Task item:
Within the listing below, the lines to output run from the one containing "# InSe: VASP beside Ansatz" through the one containing "Method: plane waves, with"; copy them exactly and nothing else.

Data for analysis:
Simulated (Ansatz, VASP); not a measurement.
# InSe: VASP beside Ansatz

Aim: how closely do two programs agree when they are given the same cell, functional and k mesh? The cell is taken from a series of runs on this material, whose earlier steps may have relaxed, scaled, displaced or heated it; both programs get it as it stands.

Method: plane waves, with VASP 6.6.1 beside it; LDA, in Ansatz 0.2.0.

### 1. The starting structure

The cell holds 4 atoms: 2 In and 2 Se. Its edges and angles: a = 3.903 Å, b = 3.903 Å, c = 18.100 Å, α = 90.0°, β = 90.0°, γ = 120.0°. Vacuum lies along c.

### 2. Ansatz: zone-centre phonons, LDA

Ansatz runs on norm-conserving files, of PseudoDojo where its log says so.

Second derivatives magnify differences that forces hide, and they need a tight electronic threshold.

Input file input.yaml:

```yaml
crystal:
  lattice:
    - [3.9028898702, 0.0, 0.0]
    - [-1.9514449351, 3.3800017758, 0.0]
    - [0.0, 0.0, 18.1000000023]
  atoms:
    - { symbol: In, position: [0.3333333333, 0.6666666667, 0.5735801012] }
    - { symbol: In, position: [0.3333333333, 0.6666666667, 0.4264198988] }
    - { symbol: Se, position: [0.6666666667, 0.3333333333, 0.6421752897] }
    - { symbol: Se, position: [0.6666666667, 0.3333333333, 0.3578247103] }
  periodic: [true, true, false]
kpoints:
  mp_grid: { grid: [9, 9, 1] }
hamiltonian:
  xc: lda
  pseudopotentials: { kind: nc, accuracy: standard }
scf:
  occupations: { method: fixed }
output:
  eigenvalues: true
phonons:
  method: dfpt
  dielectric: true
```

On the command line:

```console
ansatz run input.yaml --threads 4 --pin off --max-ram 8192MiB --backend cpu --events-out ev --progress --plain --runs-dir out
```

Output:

Answer space:
# InSe: VASP beside Ansatz

Aim: how closely do two programs agree when they are given the same cell, functional and k mesh? The cell is taken from a series of runs on this material, whose earlier steps may have relaxed, scaled, displaced or heated it; both programs get it as it stands.

Method: plane waves, with VASP 6.6.1 beside it; LDA, in Ansatz 0.2.0.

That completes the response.